• [Task item]
Reproduce the top of the data verbatim, through and including the line that contains "The values are".

• [Recorded information]
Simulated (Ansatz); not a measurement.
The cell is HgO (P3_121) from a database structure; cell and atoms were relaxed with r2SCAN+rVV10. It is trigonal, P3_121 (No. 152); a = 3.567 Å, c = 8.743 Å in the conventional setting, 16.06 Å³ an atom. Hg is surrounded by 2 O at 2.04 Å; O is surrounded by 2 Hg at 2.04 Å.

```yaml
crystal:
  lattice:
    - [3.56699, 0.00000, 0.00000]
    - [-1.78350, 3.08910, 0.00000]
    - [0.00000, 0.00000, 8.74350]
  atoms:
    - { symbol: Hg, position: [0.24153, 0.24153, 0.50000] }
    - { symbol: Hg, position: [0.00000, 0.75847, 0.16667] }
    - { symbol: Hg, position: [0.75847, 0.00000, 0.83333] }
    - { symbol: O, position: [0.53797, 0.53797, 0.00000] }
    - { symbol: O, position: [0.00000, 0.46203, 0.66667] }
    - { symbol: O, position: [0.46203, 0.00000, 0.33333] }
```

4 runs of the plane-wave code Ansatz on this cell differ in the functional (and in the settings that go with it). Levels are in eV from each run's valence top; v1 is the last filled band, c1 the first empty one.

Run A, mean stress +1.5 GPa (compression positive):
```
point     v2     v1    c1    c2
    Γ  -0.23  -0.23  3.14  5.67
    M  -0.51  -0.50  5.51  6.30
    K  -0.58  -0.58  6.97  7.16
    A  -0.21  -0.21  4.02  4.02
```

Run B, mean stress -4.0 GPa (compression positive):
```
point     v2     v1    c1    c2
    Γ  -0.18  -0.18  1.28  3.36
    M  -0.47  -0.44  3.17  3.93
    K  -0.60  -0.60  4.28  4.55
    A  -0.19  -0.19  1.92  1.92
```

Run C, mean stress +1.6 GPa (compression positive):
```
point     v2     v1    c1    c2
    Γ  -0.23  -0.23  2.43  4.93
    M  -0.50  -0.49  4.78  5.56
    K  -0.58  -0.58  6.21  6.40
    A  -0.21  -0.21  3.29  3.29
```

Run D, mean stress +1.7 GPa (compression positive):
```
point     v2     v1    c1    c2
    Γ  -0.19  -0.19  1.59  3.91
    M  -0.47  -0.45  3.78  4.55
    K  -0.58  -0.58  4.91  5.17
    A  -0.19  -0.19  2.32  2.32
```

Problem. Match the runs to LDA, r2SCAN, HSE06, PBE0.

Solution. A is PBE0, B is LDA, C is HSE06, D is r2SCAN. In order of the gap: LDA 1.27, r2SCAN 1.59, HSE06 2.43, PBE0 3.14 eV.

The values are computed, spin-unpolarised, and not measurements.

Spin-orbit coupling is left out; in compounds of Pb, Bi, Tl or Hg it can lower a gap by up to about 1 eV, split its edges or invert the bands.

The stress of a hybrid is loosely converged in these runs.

• [Answer area]
Simulated (Ansatz); not a measurement.
The cell is HgO (P3_121) from a database structure; cell and atoms were relaxed with r2SCAN+rVV10. It is trigonal, P3_121 (No. 152); a = 3.567 Å, c = 8.743 Å in the conventional setting, 16.06 Å³ an atom. Hg is surrounded by 2 O at 2.04 Å; O is surrounded by 2 Hg at 2.04 Å.

```yaml
crystal:
  lattice:
    - [3.56699, 0.00000, 0.00000]
    - [-1.78350, 3.08910, 0.00000]
    - [0.00000, 0.00000, 8.74350]
  atoms:
    - { symbol: Hg, position: [0.24153, 0.24153, 0.50000] }
    - { symbol: Hg, position: [0.00000, 0.75847, 0.16667] }
    - { symbol: Hg, position: [0.75847, 0.00000, 0.83333] }
    - { symbol: O, position: [0.53797, 0.53797, 0.00000] }
    - { symbol: O, position: [0.00000, 0.46203, 0.66667] }
    - { symbol: O, position: [0.46203, 0.00000, 0.33333] }
```

4 runs of the plane-wave code Ansatz on this cell differ in the functional (and in the settings that go with it). Levels are in eV from each run's valence top; v1 is the last filled band, c1 the first empty one.

Run A, mean stress +1.5 GPa (compression positive):
```
point     v2     v1    c1    c2
    Γ  -0.23  -0.23  3.14  5.67
    M  -0.51  -0.50  5.51  6.30
    K  -0.58  -0.58  6.97  7.16
    A  -0.21  -0.21  4.02  4.02
```

Run B, mean stress -4.0 GPa (compression positive):
```
point     v2     v1    c1    c2
    Γ  -0.18  -0.18  1.28  3.36
    M  -0.47  -0.44  3.17  3.93
    K  -0.60  -0.60  4.28  4.55
    A  -0.19  -0.19  1.92  1.92
```

Run C, mean stress +1.6 GPa (compression positive):
```
point     v2     v1    c1    c2
    Γ  -0.23  -0.23  2.43  4.93
    M  -0.50  -0.49  4.78  5.56
    K  -0.58  -0.58  6.21  6.40
    A  -0.21  -0.21  3.29  3.29
```

Run D, mean stress +1.7 GPa (compression positive):
```
point     v2     v1    c1    c2
    Γ  -0.19  -0.19  1.59  3.91
    M  -0.47  -0.45  3.78  4.55
    K  -0.58  -0.58  4.91  5.17
    A  -0.19  -0.19  2.32  2.32
```

Problem. Match the runs to LDA, r2SCAN, HSE06, PBE0.

Solution. A is PBE0, B is LDA, C is HSE06, D is r2SCAN. In order of the gap: LDA 1.27, r2SCAN 1.59, HSE06 2.43, PBE0 3.14 eV.

The values are computed, spin-unpolarised, and not measurements.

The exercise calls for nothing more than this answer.